• _Action item_
Copy exactly the lines of the material below that run from the one containing "- Program: VASP 6.6.1" through the one containing "- Spin: no spin polarisation". Copy no other lines.

§ §

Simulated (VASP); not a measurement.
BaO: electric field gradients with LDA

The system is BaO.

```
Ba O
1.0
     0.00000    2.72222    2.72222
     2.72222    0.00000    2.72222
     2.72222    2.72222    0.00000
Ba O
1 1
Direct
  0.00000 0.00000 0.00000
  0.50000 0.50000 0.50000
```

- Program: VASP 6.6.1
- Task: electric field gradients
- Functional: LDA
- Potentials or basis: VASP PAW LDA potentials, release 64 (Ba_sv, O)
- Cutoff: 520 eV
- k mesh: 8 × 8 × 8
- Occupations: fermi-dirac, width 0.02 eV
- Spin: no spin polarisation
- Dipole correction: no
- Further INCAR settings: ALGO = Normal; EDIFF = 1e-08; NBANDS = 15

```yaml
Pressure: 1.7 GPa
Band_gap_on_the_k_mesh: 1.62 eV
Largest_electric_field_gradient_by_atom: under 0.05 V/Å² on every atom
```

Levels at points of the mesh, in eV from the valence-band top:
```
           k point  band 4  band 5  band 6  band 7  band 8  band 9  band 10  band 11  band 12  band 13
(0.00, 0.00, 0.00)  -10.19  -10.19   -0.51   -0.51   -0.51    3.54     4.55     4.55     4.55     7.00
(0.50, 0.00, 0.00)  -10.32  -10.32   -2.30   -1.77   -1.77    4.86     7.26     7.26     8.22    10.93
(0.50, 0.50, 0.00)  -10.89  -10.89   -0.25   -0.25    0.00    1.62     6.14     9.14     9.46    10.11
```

§ §

• _Exercise output_
- Program: VASP 6.6.1
- Task: electric field gradients
- Functional: LDA
- Potentials or basis: VASP PAW LDA potentials, release 64 (Ba_sv, O)
- Cutoff: 520 eV
- k mesh: 8 × 8 × 8
- Occupations: fermi-dirac, width 0.02 eV
- Spin: no spin polarisation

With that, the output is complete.